◆ Dataset content:
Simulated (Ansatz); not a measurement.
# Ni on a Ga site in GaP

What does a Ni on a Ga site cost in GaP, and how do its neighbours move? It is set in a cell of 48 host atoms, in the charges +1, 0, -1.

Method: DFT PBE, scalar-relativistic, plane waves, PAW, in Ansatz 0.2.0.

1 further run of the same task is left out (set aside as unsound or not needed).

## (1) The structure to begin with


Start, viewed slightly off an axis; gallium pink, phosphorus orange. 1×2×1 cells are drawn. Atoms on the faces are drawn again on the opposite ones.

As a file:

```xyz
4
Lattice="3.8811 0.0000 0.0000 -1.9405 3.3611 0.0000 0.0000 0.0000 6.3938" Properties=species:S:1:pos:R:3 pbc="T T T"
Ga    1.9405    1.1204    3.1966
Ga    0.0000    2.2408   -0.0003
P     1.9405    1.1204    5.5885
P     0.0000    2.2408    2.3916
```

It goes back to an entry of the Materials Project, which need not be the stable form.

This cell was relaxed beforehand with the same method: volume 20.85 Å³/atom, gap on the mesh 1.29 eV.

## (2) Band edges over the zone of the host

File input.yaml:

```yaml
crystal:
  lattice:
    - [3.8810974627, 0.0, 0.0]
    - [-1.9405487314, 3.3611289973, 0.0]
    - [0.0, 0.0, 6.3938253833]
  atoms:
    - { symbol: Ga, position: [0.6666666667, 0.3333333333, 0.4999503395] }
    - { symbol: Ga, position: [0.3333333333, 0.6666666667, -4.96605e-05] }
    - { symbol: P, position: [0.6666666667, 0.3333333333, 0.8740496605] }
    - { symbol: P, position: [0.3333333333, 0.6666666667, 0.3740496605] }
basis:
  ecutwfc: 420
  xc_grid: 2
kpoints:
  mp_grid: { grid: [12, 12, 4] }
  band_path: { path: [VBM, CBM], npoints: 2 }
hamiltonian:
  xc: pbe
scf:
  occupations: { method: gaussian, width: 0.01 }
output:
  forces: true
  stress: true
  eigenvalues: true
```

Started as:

◆ Work request: Would you quote everything above from the line containing "1 further run" down to the line containing "## (2) Band edges over the zone of the host"? Include both of those lines and nothing else.

◆ Your response:
1 further run of the same task is left out (set aside as unsound or not needed).

## (1) The structure to begin with


Start, viewed slightly off an axis; gallium pink, phosphorus orange. 1×2×1 cells are drawn. Atoms on the faces are drawn again on the opposite ones.

As a file:

```xyz
4
Lattice="3.8811 0.0000 0.0000 -1.9405 3.3611 0.0000 0.0000 0.0000 6.3938" Properties=species:S:1:pos:R:3 pbc="T T T"
Ga    1.9405    1.1204    3.1966
Ga    0.0000    2.2408   -0.0003
P     1.9405    1.1204    5.5885
P     0.0000    2.2408    2.3916
```

It goes back to an entry of the Materials Project, which need not be the stable form.

This cell was relaxed beforehand with the same method: volume 20.85 Å³/atom, gap on the mesh 1.29 eV.

## (2) Band edges over the zone of the host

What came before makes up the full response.